__Activity__.
Your output should be the lines of the data that follow, reproduced exactly from the first through the line bearing "One change: A, HfHSeCl₃".

__Extracted information__.
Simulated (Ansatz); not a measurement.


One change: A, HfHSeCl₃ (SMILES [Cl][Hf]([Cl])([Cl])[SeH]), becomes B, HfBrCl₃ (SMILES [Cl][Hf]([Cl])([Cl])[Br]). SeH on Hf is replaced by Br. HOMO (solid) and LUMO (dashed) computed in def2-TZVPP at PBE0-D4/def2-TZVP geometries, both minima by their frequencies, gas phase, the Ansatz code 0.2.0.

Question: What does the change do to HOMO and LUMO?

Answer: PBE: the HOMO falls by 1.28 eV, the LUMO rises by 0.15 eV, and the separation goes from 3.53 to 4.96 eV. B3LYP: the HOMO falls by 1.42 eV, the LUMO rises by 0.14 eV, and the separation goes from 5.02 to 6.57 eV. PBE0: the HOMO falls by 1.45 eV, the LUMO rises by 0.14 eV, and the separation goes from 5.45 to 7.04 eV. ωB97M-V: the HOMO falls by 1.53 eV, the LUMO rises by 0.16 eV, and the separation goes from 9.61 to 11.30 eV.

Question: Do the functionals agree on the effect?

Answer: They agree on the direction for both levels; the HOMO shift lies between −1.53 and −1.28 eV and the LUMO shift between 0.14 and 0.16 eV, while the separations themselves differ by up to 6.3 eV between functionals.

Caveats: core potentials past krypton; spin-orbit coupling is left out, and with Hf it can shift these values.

__Response area__.
Simulated (Ansatz); not a measurement.


One change: A, HfHSeCl₃ (SMILES [Cl][Hf]([Cl])([Cl])[SeH]), becomes B, HfBrCl₃ (SMILES [Cl][Hf]([Cl])([Cl])[Br]). SeH on Hf is replaced by Br. HOMO (solid) and LUMO (dashed) computed in def2-TZVPP at PBE0-D4/def2-TZVP geometries, both minima by their frequencies, gas phase, the Ansatz code 0.2.0.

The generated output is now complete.